-- Dataset entries follows --
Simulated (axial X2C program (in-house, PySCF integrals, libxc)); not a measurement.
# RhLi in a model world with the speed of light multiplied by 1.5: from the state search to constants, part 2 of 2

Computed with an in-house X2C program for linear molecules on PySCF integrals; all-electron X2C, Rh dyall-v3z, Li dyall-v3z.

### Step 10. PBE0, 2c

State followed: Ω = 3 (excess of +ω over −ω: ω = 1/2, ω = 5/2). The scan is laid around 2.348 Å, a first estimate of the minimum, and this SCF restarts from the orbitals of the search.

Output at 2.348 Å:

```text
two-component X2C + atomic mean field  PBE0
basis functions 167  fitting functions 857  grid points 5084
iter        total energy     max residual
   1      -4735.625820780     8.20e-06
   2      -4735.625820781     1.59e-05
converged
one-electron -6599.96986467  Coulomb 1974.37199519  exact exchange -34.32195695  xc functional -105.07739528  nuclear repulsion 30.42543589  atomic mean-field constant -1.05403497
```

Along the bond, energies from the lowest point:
-- Dataset entries concluded --

**Assignment**
Once more, write out all of the entries above exactly.

**Exercise output**
Simulated (axial X2C program (in-house, PySCF integrals, libxc)); not a measurement.
# RhLi in a model world with the speed of light multiplied by 1.5: from the state search to constants, part 2 of 2

Computed with an in-house X2C program for linear molecules on PySCF integrals; all-electron X2C, Rh dyall-v3z, Li dyall-v3z.

### Step 10. PBE0, 2c

State followed: Ω = 3 (excess of +ω over −ω: ω = 1/2, ω = 5/2). The scan is laid around 2.348 Å, a first estimate of the minimum, and this SCF restarts from the orbitals of the search.

Output at 2.348 Å:

```text
two-component X2C + atomic mean field  PBE0
basis functions 167  fitting functions 857  grid points 5084
iter        total energy     max residual
   1      -4735.625820780     8.20e-06
   2      -4735.625820781     1.59e-05
converged
one-electron -6599.96986467  Coulomb 1974.37199519  exact exchange -34.32195695  xc functional -105.07739528  nuclear repulsion 30.42543589  atomic mean-field constant -1.05403497
```

Along the bond, energies from the lowest point:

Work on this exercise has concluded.